★ ★ ★ ★

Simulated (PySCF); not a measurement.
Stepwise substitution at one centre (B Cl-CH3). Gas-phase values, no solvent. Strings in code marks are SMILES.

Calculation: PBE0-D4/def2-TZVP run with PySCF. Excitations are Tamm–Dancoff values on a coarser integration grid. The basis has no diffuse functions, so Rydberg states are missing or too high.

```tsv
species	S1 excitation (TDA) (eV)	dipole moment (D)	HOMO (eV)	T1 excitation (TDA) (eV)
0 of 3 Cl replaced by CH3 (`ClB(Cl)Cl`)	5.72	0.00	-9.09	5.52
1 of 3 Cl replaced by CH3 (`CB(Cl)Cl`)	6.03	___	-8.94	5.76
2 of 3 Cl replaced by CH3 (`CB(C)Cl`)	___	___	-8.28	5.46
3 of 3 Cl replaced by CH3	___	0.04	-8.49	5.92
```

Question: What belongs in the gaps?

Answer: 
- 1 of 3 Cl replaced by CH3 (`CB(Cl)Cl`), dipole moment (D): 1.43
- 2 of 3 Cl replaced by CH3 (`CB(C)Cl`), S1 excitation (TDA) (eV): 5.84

★ ★ ★ ★

Repeat all of the records exactly.

Simulated (PySCF); not a measurement.
Stepwise substitution at one centre (B Cl-CH3). Gas-phase values, no solvent. Strings in code marks are SMILES.

Calculation: PBE0-D4/def2-TZVP run with PySCF. Excitations are Tamm–Dancoff values on a coarser integration grid. The basis has no diffuse functions, so Rydberg states are missing or too high.

```tsv
species	S1 excitation (TDA) (eV)	dipole moment (D)	HOMO (eV)	T1 excitation (TDA) (eV)
0 of 3 Cl replaced by CH3 (`ClB(Cl)Cl`)	5.72	0.00	-9.09	5.52
1 of 3 Cl replaced by CH3 (`CB(Cl)Cl`)	6.03	___	-8.94	5.76
2 of 3 Cl replaced by CH3 (`CB(C)Cl`)	___	___	-8.28	5.46
3 of 3 Cl replaced by CH3	___	0.04	-8.49	5.92
```

Question: What belongs in the gaps?

Answer: 
- 1 of 3 Cl replaced by CH3 (`CB(Cl)Cl`), dipole moment (D): 1.43
- 2 of 3 Cl replaced by CH3 (`CB(C)Cl`), S1 excitation (TDA) (eV): 5.84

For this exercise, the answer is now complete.